§ Work order
Copy out, unchanged, every line from the start of the records to the line that contains "1.4 | -3.46 |", and stop there.

####
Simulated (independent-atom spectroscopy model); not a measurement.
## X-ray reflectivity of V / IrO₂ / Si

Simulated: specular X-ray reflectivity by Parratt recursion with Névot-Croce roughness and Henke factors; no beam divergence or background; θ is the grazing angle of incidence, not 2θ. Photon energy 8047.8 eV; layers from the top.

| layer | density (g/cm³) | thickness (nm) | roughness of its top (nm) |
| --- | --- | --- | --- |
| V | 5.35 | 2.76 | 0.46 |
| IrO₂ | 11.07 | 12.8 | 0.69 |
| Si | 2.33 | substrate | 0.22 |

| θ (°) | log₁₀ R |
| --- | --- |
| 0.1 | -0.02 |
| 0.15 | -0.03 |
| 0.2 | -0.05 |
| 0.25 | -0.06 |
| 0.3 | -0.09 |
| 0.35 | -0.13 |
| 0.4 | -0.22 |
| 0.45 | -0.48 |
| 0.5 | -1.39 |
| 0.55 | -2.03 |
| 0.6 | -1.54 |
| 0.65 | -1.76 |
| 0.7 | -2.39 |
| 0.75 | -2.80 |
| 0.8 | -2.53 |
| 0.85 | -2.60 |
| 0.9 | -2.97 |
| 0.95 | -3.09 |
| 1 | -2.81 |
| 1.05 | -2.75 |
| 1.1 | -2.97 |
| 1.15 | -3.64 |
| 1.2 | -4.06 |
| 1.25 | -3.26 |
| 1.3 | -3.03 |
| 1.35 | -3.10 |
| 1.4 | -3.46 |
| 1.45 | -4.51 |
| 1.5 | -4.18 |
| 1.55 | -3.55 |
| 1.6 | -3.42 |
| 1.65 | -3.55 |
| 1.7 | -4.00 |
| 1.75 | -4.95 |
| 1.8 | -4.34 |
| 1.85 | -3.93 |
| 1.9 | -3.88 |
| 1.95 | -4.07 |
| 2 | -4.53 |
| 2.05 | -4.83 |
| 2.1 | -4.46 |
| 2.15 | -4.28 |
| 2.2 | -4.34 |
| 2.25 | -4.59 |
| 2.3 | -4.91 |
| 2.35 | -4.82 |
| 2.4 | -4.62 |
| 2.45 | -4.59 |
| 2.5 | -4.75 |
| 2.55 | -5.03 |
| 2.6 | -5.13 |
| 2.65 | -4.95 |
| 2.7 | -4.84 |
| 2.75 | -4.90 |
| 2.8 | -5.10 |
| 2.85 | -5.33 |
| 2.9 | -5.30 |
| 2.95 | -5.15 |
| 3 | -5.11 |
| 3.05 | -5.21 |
####

§ Exercise solution
Simulated (independent-atom spectroscopy model); not a measurement.
## X-ray reflectivity of V / IrO₂ / Si

Simulated: specular X-ray reflectivity by Parratt recursion with Névot-Croce roughness and Henke factors; no beam divergence or background; θ is the grazing angle of incidence, not 2θ. Photon energy 8047.8 eV; layers from the top.

| layer | density (g/cm³) | thickness (nm) | roughness of its top (nm) |
| --- | --- | --- | --- |
| V | 5.35 | 2.76 | 0.46 |
| IrO₂ | 11.07 | 12.8 | 0.69 |
| Si | 2.33 | substrate | 0.22 |

| θ (°) | log₁₀ R |
| --- | --- |
| 0.1 | -0.02 |
| 0.15 | -0.03 |
| 0.2 | -0.05 |
| 0.25 | -0.06 |
| 0.3 | -0.09 |
| 0.35 | -0.13 |
| 0.4 | -0.22 |
| 0.45 | -0.48 |
| 0.5 | -1.39 |
| 0.55 | -2.03 |
| 0.6 | -1.54 |
| 0.65 | -1.76 |
| 0.7 | -2.39 |
| 0.75 | -2.80 |
| 0.8 | -2.53 |
| 0.85 | -2.60 |
| 0.9 | -2.97 |
| 0.95 | -3.09 |
| 1 | -2.81 |
| 1.05 | -2.75 |
| 1.1 | -2.97 |
| 1.15 | -3.64 |
| 1.2 | -4.06 |
| 1.25 | -3.26 |
| 1.3 | -3.03 |
| 1.35 | -3.10 |
| 1.4 | -3.46 |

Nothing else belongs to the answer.